....................
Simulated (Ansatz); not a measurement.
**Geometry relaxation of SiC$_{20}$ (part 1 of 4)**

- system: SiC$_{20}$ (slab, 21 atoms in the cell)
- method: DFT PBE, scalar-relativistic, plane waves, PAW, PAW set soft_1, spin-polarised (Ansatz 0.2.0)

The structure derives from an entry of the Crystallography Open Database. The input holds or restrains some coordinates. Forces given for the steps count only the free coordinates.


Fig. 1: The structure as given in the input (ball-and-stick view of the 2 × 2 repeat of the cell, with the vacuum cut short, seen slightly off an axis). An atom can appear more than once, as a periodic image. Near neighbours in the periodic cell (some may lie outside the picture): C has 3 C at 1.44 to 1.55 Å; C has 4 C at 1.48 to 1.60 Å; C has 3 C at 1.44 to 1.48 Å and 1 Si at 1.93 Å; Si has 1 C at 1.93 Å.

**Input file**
....................

WORK ORDER:
Could you please copy the lines of the listing above exactly, from its first line through the line bearing "Fig. 1: The", and nothing more?

SOLUTION:
Simulated (Ansatz); not a measurement.
**Geometry relaxation of SiC$_{20}$ (part 1 of 4)**

- system: SiC$_{20}$ (slab, 21 atoms in the cell)
- method: DFT PBE, scalar-relativistic, plane waves, PAW, PAW set soft_1, spin-polarised (Ansatz 0.2.0)

The structure derives from an entry of the Crystallography Open Database. The input holds or restrains some coordinates. Forces given for the steps count only the free coordinates.


Fig. 1: The structure as given in the input (ball-and-stick view of the 2 × 2 repeat of the cell, with the vacuum cut short, seen slightly off an axis). An atom can appear more than once, as a periodic image. Near neighbours in the periodic cell (some may lie outside the picture): C has 3 C at 1.44 to 1.55 Å; C has 4 C at 1.48 to 1.60 Å; C has 3 C at 1.44 to 1.48 Å and 1 Si at 1.93 Å; Si has 1 C at 1.93 Å.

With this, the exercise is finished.